Exercise data ::
<<<<

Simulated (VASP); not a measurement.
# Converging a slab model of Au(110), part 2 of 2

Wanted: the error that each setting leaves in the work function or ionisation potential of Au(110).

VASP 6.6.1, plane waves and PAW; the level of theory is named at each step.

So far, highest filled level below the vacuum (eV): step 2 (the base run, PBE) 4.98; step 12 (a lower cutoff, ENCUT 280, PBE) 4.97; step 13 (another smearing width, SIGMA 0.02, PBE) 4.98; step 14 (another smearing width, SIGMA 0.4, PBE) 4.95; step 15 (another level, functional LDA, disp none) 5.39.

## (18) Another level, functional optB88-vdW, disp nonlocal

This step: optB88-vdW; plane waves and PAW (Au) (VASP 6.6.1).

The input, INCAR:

>>>>

Work order ::
In the entries above, find the line with "Wanted: the error" and the line with "This step: optB88-vdW;", then set down exactly those two and every line between them, nothing else.

Answer box ::
Wanted: the error that each setting leaves in the work function or ionisation potential of Au(110).

VASP 6.6.1, plane waves and PAW; the level of theory is named at each step.

So far, highest filled level below the vacuum (eV): step 2 (the base run, PBE) 4.98; step 12 (a lower cutoff, ENCUT 280, PBE) 4.97; step 13 (another smearing width, SIGMA 0.02, PBE) 4.98; step 14 (another smearing width, SIGMA 0.4, PBE) 4.95; step 15 (another level, functional LDA, disp none) 5.39.

## (18) Another level, functional optB88-vdW, disp nonlocal

This step: optB88-vdW; plane waves and PAW (Au) (VASP 6.6.1).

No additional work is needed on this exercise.